□ □ □

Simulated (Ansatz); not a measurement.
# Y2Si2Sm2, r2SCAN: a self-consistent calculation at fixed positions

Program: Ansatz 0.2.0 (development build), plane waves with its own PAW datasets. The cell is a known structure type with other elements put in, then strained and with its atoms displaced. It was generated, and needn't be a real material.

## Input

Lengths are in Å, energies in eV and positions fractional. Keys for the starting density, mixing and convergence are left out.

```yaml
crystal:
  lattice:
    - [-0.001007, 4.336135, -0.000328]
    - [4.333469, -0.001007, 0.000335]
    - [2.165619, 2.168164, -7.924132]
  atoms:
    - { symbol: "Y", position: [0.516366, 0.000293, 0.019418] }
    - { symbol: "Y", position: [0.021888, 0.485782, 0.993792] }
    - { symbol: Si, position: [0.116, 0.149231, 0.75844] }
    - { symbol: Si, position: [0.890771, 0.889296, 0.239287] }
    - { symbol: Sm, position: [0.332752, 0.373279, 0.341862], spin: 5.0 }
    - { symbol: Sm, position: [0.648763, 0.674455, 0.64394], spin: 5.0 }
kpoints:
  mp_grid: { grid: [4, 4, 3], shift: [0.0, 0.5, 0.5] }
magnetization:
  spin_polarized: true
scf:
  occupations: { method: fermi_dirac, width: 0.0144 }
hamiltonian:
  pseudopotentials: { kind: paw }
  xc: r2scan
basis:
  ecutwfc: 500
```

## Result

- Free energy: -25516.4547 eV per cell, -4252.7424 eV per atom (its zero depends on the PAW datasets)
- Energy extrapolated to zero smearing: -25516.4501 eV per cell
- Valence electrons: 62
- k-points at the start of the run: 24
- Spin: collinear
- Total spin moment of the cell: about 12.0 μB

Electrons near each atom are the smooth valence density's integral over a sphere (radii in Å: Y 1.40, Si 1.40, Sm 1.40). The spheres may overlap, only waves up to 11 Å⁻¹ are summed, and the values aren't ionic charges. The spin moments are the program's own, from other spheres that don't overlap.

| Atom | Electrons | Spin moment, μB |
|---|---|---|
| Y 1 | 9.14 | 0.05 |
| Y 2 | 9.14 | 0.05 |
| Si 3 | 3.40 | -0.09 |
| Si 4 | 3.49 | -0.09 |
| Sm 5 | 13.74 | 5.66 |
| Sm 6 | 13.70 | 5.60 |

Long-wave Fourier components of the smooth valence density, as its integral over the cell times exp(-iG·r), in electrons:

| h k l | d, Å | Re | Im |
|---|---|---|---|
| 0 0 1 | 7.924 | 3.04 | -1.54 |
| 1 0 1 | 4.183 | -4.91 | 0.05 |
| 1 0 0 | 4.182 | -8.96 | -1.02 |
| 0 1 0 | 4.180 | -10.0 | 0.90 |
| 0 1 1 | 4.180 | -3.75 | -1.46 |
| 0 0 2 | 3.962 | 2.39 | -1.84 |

□ □ □

- WORK ORDER -
All that should appear in the response is the run of lines from the first line of the entries through the line containing "- Total spin", copied exactly.

- EXERCISE RESPONSE -
Simulated (Ansatz); not a measurement.
# Y2Si2Sm2, r2SCAN: a self-consistent calculation at fixed positions

Program: Ansatz 0.2.0 (development build), plane waves with its own PAW datasets. The cell is a known structure type with other elements put in, then strained and with its atoms displaced. It was generated, and needn't be a real material.

## Input

Lengths are in Å, energies in eV and positions fractional. Keys for the starting density, mixing and convergence are left out.

```yaml
crystal:
  lattice:
    - [-0.001007, 4.336135, -0.000328]
    - [4.333469, -0.001007, 0.000335]
    - [2.165619, 2.168164, -7.924132]
  atoms:
    - { symbol: "Y", position: [0.516366, 0.000293, 0.019418] }
    - { symbol: "Y", position: [0.021888, 0.485782, 0.993792] }
    - { symbol: Si, position: [0.116, 0.149231, 0.75844] }
    - { symbol: Si, position: [0.890771, 0.889296, 0.239287] }
    - { symbol: Sm, position: [0.332752, 0.373279, 0.341862], spin: 5.0 }
    - { symbol: Sm, position: [0.648763, 0.674455, 0.64394], spin: 5.0 }
kpoints:
  mp_grid: { grid: [4, 4, 3], shift: [0.0, 0.5, 0.5] }
magnetization:
  spin_polarized: true
scf:
  occupations: { method: fermi_dirac, width: 0.0144 }
hamiltonian:
  pseudopotentials: { kind: paw }
  xc: r2scan
basis:
  ecutwfc: 500
```

## Result

- Free energy: -25516.4547 eV per cell, -4252.7424 eV per atom (its zero depends on the PAW datasets)
- Energy extrapolated to zero smearing: -25516.4501 eV per cell
- Valence electrons: 62
- k-points at the start of the run: 24
- Spin: collinear
- Total spin moment of the cell: about 12.0 μB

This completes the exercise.